_Requirement_
In the entries below, find the line with "Program: Ansatz 0.2.0." and the line with "### Step 1. Starting point". Return those two lines and all lines between them, exactly.

_Information provided_

----------

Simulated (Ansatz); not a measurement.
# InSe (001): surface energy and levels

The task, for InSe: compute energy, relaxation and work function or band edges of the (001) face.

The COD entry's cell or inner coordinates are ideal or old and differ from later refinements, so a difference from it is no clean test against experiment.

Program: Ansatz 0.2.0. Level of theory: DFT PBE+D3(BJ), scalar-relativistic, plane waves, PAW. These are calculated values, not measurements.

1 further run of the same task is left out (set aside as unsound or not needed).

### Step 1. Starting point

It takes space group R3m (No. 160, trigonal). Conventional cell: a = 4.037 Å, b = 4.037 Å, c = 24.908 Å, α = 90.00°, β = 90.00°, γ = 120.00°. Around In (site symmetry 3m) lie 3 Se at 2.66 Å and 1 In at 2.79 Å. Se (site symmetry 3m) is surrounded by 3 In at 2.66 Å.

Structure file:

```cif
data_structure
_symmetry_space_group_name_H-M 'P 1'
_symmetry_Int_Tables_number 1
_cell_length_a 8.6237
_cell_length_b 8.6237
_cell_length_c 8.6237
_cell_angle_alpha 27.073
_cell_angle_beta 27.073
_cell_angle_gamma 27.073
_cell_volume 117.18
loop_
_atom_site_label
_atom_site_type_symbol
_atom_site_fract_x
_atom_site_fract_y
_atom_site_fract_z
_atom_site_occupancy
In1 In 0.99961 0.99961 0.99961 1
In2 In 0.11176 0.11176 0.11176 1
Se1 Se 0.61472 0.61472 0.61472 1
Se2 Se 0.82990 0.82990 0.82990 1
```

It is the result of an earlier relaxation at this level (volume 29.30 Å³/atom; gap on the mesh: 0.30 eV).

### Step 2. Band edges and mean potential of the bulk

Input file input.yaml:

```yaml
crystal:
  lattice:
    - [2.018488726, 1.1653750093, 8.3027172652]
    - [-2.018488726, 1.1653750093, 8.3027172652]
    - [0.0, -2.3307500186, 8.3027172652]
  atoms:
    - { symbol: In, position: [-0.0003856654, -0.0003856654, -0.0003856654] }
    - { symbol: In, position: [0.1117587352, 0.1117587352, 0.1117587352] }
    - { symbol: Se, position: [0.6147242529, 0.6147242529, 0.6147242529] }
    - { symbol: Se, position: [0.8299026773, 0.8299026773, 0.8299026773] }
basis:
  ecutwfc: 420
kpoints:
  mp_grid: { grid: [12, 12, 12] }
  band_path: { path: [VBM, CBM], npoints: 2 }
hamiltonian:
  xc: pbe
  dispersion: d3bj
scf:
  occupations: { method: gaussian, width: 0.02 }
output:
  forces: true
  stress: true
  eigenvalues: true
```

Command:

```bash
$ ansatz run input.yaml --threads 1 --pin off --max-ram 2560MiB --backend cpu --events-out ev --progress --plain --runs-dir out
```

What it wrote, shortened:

----------

_Exercise output_
Program: Ansatz 0.2.0. Level of theory: DFT PBE+D3(BJ), scalar-relativistic, plane waves, PAW. These are calculated values, not measurements.

1 further run of the same task is left out (set aside as unsound or not needed).

### Step 1. Starting point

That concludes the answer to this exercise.